'''
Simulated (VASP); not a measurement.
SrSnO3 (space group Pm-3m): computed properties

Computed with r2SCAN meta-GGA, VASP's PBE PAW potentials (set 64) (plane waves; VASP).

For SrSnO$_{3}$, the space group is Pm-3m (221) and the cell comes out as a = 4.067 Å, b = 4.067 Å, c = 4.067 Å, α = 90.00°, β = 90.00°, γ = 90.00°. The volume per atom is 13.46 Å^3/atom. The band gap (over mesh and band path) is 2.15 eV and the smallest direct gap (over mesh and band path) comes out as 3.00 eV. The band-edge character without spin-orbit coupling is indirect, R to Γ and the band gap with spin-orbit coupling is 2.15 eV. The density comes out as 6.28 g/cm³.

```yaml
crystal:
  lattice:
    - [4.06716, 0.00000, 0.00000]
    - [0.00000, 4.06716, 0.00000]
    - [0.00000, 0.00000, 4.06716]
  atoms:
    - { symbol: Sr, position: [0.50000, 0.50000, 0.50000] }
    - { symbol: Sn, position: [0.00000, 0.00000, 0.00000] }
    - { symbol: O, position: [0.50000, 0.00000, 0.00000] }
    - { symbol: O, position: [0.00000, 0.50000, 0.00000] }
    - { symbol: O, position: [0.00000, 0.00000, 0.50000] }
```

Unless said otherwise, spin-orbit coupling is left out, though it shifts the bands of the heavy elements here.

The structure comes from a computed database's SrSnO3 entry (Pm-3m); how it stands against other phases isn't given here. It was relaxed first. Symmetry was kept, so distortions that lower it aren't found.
'''

Brief: What is needed is an exact repetition of the lines from the first line of the records through the line containing "Unless said otherwise, spin-orbit", both ends included, and nothing more.

Answer section:
Simulated (VASP); not a measurement.
SrSnO3 (space group Pm-3m): computed properties

Computed with r2SCAN meta-GGA, VASP's PBE PAW potentials (set 64) (plane waves; VASP).

For SrSnO$_{3}$, the space group is Pm-3m (221) and the cell comes out as a = 4.067 Å, b = 4.067 Å, c = 4.067 Å, α = 90.00°, β = 90.00°, γ = 90.00°. The volume per atom is 13.46 Å^3/atom. The band gap (over mesh and band path) is 2.15 eV and the smallest direct gap (over mesh and band path) comes out as 3.00 eV. The band-edge character without spin-orbit coupling is indirect, R to Γ and the band gap with spin-orbit coupling is 2.15 eV. The density comes out as 6.28 g/cm³.

```yaml
crystal:
  lattice:
    - [4.06716, 0.00000, 0.00000]
    - [0.00000, 4.06716, 0.00000]
    - [0.00000, 0.00000, 4.06716]
  atoms:
    - { symbol: Sr, position: [0.50000, 0.50000, 0.50000] }
    - { symbol: Sn, position: [0.00000, 0.00000, 0.00000] }
    - { symbol: O, position: [0.50000, 0.00000, 0.00000] }
    - { symbol: O, position: [0.00000, 0.50000, 0.00000] }
    - { symbol: O, position: [0.00000, 0.00000, 0.50000] }
```

Unless said otherwise, spin-orbit coupling is left out, though it shifts the bands of the heavy elements here.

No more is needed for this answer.